## Requirement
Output exactly, with nothing added, the entries from the first line through the line with "The computed structure".

## Extracted information
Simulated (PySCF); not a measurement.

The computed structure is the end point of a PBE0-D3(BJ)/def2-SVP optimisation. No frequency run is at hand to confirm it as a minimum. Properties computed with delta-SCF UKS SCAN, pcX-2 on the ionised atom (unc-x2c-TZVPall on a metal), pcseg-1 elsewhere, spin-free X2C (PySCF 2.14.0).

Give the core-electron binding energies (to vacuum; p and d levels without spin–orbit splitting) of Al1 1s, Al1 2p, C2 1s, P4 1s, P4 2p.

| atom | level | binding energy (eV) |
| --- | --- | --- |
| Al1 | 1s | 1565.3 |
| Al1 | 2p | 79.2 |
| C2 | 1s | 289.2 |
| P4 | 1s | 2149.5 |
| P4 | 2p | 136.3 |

## Worked solution
Simulated (PySCF); not a measurement.

The computed structure is the end point of a PBE0-D3(BJ)/def2-SVP optimisation. No frequency run is at hand to confirm it as a minimum. Properties computed with delta-SCF UKS SCAN, pcX-2 on the ionised atom (unc-x2c-TZVPall on a metal), pcseg-1 elsewhere, spin-free X2C (PySCF 2.14.0).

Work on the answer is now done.